╔══
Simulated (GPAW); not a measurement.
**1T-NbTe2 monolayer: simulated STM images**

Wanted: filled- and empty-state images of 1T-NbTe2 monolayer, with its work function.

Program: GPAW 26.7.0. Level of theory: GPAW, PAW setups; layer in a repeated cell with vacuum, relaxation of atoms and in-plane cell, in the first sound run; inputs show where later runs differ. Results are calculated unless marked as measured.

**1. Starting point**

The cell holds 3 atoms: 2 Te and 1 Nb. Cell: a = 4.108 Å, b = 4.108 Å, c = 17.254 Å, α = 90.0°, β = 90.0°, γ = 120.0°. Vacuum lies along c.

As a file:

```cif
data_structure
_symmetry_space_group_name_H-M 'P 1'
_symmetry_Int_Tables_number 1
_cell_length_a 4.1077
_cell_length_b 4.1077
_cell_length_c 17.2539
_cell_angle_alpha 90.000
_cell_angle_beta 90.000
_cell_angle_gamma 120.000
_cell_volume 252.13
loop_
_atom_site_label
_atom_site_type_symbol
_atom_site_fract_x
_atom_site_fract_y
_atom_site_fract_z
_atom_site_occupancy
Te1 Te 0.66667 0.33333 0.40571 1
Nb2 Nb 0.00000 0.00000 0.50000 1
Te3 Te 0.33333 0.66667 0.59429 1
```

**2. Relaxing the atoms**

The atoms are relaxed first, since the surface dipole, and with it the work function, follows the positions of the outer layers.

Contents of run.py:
╚══

* **Task item**
Take exactly the lines from the one containing "Relaxing the atoms**" through the one containing "The atoms are" in the data above, and output them with nothing added.

* **Exercise answer**
**2. Relaxing the atoms**

The atoms are relaxed first, since the surface dipole, and with it the work function, follows the positions of the outer layers.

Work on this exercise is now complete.